■ **ACTION ITEM**
Print the lines that run from the line with "Lines to be" to the line with "A: C (Z = 6): mean", keeping both end lines, exactly as they appear in the entries below, and nothing else.

■ **SOURCE DATA**
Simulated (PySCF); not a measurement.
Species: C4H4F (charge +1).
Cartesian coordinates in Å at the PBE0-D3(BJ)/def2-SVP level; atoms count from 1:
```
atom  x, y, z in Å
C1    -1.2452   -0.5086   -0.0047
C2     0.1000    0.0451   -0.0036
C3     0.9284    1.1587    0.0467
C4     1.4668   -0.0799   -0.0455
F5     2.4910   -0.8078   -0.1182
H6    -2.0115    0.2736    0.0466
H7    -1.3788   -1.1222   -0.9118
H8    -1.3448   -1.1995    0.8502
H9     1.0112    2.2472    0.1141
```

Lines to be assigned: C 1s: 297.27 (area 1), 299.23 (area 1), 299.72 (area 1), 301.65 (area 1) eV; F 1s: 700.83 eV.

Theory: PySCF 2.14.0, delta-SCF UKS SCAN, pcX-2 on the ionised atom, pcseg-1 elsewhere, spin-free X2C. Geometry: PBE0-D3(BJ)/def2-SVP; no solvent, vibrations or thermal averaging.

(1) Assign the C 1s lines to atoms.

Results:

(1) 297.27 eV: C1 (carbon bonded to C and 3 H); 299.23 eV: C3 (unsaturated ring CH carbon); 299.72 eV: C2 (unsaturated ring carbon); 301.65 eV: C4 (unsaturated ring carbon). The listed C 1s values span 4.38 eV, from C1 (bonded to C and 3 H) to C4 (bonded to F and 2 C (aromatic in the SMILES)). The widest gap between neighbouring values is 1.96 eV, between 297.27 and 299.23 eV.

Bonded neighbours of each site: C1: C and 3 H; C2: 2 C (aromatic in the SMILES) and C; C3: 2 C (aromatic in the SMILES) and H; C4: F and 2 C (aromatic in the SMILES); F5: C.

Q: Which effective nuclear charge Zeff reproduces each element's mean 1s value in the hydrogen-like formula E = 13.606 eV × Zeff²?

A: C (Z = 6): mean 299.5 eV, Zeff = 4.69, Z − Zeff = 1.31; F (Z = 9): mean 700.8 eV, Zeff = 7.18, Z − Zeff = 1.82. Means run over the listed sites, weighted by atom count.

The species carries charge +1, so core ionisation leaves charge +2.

■ **PROBLEM SOLUTION**
Lines to be assigned: C 1s: 297.27 (area 1), 299.23 (area 1), 299.72 (area 1), 301.65 (area 1) eV; F 1s: 700.83 eV.

Theory: PySCF 2.14.0, delta-SCF UKS SCAN, pcX-2 on the ionised atom, pcseg-1 elsewhere, spin-free X2C. Geometry: PBE0-D3(BJ)/def2-SVP; no solvent, vibrations or thermal averaging.

(1) Assign the C 1s lines to atoms.

Results:

(1) 297.27 eV: C1 (carbon bonded to C and 3 H); 299.23 eV: C3 (unsaturated ring CH carbon); 299.72 eV: C2 (unsaturated ring carbon); 301.65 eV: C4 (unsaturated ring carbon). The listed C 1s values span 4.38 eV, from C1 (bonded to C and 3 H) to C4 (bonded to F and 2 C (aromatic in the SMILES)). The widest gap between neighbouring values is 1.96 eV, between 297.27 and 299.23 eV.

Bonded neighbours of each site: C1: C and 3 H; C2: 2 C (aromatic in the SMILES) and C; C3: 2 C (aromatic in the SMILES) and H; C4: F and 2 C (aromatic in the SMILES); F5: C.

Q: Which effective nuclear charge Zeff reproduces each element's mean 1s value in the hydrogen-like formula E = 13.606 eV × Zeff²?

A: C (Z = 6): mean 299.5 eV, Zeff = 4.69, Z − Zeff = 1.31; F (Z = 9): mean 700.8 eV, Zeff = 7.18, Z − Zeff = 1.82. Means run over the listed sites, weighted by atom count.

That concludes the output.